**Listed records**
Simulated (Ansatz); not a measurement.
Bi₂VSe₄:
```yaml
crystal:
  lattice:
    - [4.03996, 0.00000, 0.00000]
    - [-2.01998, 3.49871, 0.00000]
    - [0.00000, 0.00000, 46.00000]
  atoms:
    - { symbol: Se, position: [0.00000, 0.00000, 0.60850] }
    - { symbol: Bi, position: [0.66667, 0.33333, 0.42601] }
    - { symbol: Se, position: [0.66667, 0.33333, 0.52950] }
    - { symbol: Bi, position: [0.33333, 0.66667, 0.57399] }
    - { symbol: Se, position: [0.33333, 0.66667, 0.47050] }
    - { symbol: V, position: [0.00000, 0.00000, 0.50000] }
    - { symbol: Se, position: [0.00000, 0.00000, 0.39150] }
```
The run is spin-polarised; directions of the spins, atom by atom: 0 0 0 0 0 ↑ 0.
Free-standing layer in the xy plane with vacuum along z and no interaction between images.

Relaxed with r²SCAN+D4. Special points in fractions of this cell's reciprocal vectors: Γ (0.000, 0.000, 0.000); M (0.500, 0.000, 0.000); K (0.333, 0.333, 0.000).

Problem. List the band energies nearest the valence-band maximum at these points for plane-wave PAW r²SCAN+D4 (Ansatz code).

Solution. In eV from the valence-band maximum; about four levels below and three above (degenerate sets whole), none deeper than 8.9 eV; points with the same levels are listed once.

**Work order**
Each record must be copied out exactly and in full.

**Exercise response**
Simulated (Ansatz); not a measurement.
Bi₂VSe₄:
```yaml
crystal:
  lattice:
    - [4.03996, 0.00000, 0.00000]
    - [-2.01998, 3.49871, 0.00000]
    - [0.00000, 0.00000, 46.00000]
  atoms:
    - { symbol: Se, position: [0.00000, 0.00000, 0.60850] }
    - { symbol: Bi, position: [0.66667, 0.33333, 0.42601] }
    - { symbol: Se, position: [0.66667, 0.33333, 0.52950] }
    - { symbol: Bi, position: [0.33333, 0.66667, 0.57399] }
    - { symbol: Se, position: [0.33333, 0.66667, 0.47050] }
    - { symbol: V, position: [0.00000, 0.00000, 0.50000] }
    - { symbol: Se, position: [0.00000, 0.00000, 0.39150] }
```
The run is spin-polarised; directions of the spins, atom by atom: 0 0 0 0 0 ↑ 0.
Free-standing layer in the xy plane with vacuum along z and no interaction between images.

Relaxed with r²SCAN+D4. Special points in fractions of this cell's reciprocal vectors: Γ (0.000, 0.000, 0.000); M (0.500, 0.000, 0.000); K (0.333, 0.333, 0.000).

Problem. List the band energies nearest the valence-band maximum at these points for plane-wave PAW r²SCAN+D4 (Ansatz code).

Solution. In eV from the valence-band maximum; about four levels below and three above (degenerate sets whole), none deeper than 8.9 eV; points with the same levels are listed once.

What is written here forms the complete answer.